-- Opening Marker --
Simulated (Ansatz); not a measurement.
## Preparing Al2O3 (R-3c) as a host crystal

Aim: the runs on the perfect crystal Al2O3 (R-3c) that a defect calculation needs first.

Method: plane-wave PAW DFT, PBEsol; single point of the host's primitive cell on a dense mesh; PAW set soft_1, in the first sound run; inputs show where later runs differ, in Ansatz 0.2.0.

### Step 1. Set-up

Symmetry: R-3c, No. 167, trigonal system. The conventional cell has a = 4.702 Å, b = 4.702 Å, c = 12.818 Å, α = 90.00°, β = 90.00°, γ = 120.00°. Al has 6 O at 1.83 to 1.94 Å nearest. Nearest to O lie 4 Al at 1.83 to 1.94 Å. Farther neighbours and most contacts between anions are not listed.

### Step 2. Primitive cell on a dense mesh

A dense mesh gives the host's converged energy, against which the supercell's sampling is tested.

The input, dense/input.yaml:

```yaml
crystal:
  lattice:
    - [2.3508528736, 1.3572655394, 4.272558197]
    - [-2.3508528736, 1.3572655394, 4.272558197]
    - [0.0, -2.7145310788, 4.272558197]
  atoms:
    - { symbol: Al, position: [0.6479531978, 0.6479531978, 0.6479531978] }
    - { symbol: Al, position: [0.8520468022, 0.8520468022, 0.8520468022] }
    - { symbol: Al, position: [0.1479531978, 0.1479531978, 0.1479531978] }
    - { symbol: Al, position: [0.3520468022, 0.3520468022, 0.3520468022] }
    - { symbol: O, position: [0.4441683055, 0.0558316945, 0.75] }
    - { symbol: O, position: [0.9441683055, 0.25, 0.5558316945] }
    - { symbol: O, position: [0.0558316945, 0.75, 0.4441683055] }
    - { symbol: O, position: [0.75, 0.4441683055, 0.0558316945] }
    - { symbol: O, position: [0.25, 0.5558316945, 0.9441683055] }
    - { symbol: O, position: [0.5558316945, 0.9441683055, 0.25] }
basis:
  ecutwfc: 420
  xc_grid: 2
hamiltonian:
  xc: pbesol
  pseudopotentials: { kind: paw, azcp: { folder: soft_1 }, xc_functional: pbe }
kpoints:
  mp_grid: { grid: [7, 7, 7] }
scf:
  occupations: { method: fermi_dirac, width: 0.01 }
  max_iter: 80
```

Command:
-- Closing Marker --

**EXERCISE:** Give again, unchanged, the lines running from the top of the material above through the line that has "### Step 1. Set-up", and nothing more.

**WORKED SOLUTION:**
Simulated (Ansatz); not a measurement.
## Preparing Al2O3 (R-3c) as a host crystal

Aim: the runs on the perfect crystal Al2O3 (R-3c) that a defect calculation needs first.

Method: plane-wave PAW DFT, PBEsol; single point of the host's primitive cell on a dense mesh; PAW set soft_1, in the first sound run; inputs show where later runs differ, in Ansatz 0.2.0.

### Step 1. Set-up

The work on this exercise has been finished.